Write out all of the records, keeping each one exactly as written.

--- Entries supplied Enclosed Below ---

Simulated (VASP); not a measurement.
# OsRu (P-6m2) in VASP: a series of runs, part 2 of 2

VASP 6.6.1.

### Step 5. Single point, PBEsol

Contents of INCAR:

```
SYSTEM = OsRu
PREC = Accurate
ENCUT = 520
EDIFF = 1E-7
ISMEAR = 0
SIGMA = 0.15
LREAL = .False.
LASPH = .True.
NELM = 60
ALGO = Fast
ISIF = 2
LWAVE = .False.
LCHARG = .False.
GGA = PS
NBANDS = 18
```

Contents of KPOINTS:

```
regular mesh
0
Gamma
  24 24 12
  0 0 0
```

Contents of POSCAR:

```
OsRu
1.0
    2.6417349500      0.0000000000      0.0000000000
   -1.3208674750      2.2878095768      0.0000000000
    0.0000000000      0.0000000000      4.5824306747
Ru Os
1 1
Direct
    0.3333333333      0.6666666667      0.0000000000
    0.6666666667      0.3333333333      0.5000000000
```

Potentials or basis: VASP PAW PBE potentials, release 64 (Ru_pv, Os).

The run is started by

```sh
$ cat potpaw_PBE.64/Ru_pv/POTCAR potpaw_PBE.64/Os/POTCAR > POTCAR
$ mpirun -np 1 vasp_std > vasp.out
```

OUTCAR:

--- End of Enclosed Entries supplied ---

### Answer box
Simulated (VASP); not a measurement.
# OsRu (P-6m2) in VASP: a series of runs, part 2 of 2

VASP 6.6.1.

### Step 5. Single point, PBEsol

Contents of INCAR:

```
SYSTEM = OsRu
PREC = Accurate
ENCUT = 520
EDIFF = 1E-7
ISMEAR = 0
SIGMA = 0.15
LREAL = .False.
LASPH = .True.
NELM = 60
ALGO = Fast
ISIF = 2
LWAVE = .False.
LCHARG = .False.
GGA = PS
NBANDS = 18
```

Contents of KPOINTS:

```
regular mesh
0
Gamma
  24 24 12
  0 0 0
```

Contents of POSCAR:

```
OsRu
1.0
    2.6417349500      0.0000000000      0.0000000000
   -1.3208674750      2.2878095768      0.0000000000
    0.0000000000      0.0000000000      4.5824306747
Ru Os
1 1
Direct
    0.3333333333      0.6666666667      0.0000000000
    0.6666666667      0.3333333333      0.5000000000
```

Potentials or basis: VASP PAW PBE potentials, release 64 (Ru_pv, Os).

The run is started by

```sh
$ cat potpaw_PBE.64/Ru_pv/POTCAR potpaw_PBE.64/Os/POTCAR > POTCAR
$ mpirun -np 1 vasp_std > vasp.out
```

OUTCAR:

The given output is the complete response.